• [Work task] Each record below should be set down exactly.

• [Provided information]
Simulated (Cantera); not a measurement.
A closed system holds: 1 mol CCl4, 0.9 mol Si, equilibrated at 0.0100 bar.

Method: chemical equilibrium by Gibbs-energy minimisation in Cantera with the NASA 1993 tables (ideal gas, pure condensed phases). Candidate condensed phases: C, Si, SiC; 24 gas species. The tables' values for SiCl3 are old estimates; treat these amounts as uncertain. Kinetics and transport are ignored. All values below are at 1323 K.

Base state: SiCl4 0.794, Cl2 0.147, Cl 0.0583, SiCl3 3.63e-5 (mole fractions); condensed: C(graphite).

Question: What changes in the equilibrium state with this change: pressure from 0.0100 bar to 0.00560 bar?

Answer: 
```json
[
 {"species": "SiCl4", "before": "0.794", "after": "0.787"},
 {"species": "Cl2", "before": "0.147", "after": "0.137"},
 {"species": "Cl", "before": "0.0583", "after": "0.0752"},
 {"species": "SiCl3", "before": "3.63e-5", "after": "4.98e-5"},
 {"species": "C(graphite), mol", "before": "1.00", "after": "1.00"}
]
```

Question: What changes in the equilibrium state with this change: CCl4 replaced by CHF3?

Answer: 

• [Answer box]
Simulated (Cantera); not a measurement.
A closed system holds: 1 mol CCl4, 0.9 mol Si, equilibrated at 0.0100 bar.

Method: chemical equilibrium by Gibbs-energy minimisation in Cantera with the NASA 1993 tables (ideal gas, pure condensed phases). Candidate condensed phases: C, Si, SiC; 24 gas species. The tables' values for SiCl3 are old estimates; treat these amounts as uncertain. Kinetics and transport are ignored. All values below are at 1323 K.

Base state: SiCl4 0.794, Cl2 0.147, Cl 0.0583, SiCl3 3.63e-5 (mole fractions); condensed: C(graphite).

Question: What changes in the equilibrium state with this change: pressure from 0.0100 bar to 0.00560 bar?

Answer: 
```json
[
 {"species": "SiCl4", "before": "0.794", "after": "0.787"},
 {"species": "Cl2", "before": "0.147", "after": "0.137"},
 {"species": "Cl", "before": "0.0583", "after": "0.0752"},
 {"species": "SiCl3", "before": "3.63e-5", "after": "4.98e-5"},
 {"species": "C(graphite), mol", "before": "1.00", "after": "1.00"}
]
```

Question: What changes in the equilibrium state with this change: CCl4 replaced by CHF3?

Answer: 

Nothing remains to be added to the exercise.